◇ ◇ ◇ ◇ ◇

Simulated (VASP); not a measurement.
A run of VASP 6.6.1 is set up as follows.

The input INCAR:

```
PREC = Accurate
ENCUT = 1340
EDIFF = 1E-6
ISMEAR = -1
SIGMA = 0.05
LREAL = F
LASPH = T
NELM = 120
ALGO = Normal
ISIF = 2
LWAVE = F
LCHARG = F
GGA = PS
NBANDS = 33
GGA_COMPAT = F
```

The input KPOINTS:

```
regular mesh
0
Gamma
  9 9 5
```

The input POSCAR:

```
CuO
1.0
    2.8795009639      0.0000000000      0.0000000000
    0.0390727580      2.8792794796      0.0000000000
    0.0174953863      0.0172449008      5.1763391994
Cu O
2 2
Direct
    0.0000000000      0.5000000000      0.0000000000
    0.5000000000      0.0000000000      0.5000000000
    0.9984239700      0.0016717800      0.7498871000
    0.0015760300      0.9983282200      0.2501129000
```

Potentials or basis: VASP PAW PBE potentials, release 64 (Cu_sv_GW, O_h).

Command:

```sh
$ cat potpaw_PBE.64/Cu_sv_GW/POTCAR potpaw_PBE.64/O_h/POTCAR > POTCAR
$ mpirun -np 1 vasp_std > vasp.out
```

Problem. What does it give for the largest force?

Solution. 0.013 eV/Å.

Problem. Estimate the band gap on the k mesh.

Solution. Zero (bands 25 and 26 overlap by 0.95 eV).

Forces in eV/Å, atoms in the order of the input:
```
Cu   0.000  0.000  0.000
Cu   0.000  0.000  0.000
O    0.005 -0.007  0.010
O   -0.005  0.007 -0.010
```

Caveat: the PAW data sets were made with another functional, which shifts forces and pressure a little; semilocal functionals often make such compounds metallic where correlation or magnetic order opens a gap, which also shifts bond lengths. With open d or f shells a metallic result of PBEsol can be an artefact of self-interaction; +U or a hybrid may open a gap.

◇ ◇ ◇ ◇ ◇

## Work request
Your job is to print exactly the lines that run from the top of the entries through the line with "Solution. 0.013 eV/Å.", and no others.

## Task solution
Simulated (VASP); not a measurement.
A run of VASP 6.6.1 is set up as follows.

The input INCAR:

```
PREC = Accurate
ENCUT = 1340
EDIFF = 1E-6
ISMEAR = -1
SIGMA = 0.05
LREAL = F
LASPH = T
NELM = 120
ALGO = Normal
ISIF = 2
LWAVE = F
LCHARG = F
GGA = PS
NBANDS = 33
GGA_COMPAT = F
```

The input KPOINTS:

```
regular mesh
0
Gamma
  9 9 5
```

The input POSCAR:

```
CuO
1.0
    2.8795009639      0.0000000000      0.0000000000
    0.0390727580      2.8792794796      0.0000000000
    0.0174953863      0.0172449008      5.1763391994
Cu O
2 2
Direct
    0.0000000000      0.5000000000      0.0000000000
    0.5000000000      0.0000000000      0.5000000000
    0.9984239700      0.0016717800      0.7498871000
    0.0015760300      0.9983282200      0.2501129000
```

Potentials or basis: VASP PAW PBE potentials, release 64 (Cu_sv_GW, O_h).

Command:

```sh
$ cat potpaw_PBE.64/Cu_sv_GW/POTCAR potpaw_PBE.64/O_h/POTCAR > POTCAR
$ mpirun -np 1 vasp_std > vasp.out
```

Problem. What does it give for the largest force?

Solution. 0.013 eV/Å.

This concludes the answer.